------------------------
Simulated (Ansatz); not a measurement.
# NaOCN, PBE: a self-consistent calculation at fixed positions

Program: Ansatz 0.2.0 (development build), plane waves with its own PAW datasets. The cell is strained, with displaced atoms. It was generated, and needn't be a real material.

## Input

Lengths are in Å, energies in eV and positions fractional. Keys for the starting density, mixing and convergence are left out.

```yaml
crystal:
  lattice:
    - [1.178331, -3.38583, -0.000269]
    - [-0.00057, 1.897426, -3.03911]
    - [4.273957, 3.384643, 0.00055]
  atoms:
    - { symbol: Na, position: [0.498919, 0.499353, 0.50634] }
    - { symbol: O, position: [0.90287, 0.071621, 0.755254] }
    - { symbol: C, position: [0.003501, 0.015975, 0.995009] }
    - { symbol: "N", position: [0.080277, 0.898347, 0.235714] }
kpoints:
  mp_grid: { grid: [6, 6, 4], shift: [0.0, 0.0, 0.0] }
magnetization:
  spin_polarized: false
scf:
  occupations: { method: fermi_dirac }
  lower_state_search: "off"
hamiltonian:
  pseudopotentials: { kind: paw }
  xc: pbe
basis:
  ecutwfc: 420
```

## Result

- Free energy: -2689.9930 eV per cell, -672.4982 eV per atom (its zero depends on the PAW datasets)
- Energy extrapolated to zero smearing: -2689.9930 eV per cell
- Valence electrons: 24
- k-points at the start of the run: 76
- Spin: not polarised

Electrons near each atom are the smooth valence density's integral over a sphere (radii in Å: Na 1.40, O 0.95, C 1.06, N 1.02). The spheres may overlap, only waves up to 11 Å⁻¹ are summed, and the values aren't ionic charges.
------------------------

* _Required action_:
Transcribe, with no changes, the listing above from its first line through the line with "Lengths are in", including that line, and stop once it is done.

* _Answer area_:
Simulated (Ansatz); not a measurement.
# NaOCN, PBE: a self-consistent calculation at fixed positions

Program: Ansatz 0.2.0 (development build), plane waves with its own PAW datasets. The cell is strained, with displaced atoms. It was generated, and needn't be a real material.

## Input

Lengths are in Å, energies in eV and positions fractional. Keys for the starting density, mixing and convergence are left out.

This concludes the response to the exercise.